Give the data again exactly, stopping after the "Wanted: ground state, empty" line.

..........

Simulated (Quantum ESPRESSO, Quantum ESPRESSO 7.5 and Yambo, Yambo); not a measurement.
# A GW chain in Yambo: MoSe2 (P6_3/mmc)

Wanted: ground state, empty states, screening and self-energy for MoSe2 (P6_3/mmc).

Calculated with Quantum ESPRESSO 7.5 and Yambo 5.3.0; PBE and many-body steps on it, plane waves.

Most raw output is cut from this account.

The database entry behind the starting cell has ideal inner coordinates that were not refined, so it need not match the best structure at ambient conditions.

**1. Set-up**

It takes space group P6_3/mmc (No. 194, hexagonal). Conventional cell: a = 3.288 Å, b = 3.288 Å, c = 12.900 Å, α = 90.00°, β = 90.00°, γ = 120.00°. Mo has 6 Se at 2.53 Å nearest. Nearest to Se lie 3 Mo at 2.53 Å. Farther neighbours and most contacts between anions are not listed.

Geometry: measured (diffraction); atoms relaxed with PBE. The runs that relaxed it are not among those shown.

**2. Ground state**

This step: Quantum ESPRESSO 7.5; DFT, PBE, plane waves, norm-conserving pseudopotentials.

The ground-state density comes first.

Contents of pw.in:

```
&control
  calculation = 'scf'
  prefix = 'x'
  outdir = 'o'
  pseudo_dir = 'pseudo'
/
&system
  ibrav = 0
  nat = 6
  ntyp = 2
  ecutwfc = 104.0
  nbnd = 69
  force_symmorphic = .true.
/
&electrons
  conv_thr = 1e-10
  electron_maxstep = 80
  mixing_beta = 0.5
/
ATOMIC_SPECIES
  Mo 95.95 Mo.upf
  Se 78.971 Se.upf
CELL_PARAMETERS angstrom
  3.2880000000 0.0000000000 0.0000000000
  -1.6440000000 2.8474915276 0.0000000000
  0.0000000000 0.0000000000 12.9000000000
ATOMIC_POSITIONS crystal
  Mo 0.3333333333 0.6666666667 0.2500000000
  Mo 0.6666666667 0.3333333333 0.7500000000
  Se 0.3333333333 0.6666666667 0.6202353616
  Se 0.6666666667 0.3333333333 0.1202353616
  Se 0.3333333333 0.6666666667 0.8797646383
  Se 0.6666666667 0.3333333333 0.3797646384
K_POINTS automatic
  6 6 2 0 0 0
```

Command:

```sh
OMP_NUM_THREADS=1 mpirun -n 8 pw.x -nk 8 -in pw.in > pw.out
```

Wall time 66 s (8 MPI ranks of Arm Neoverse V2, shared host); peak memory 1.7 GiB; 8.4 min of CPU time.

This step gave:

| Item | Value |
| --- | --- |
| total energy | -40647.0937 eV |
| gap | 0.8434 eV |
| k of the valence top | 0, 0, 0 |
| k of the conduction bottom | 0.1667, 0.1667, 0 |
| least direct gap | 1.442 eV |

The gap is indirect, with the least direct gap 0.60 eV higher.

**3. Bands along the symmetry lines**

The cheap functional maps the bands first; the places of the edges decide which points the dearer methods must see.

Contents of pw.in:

..........

* Response box *
Simulated (Quantum ESPRESSO, Quantum ESPRESSO 7.5 and Yambo, Yambo); not a measurement.
# A GW chain in Yambo: MoSe2 (P6_3/mmc)

Wanted: ground state, empty states, screening and self-energy for MoSe2 (P6_3/mmc).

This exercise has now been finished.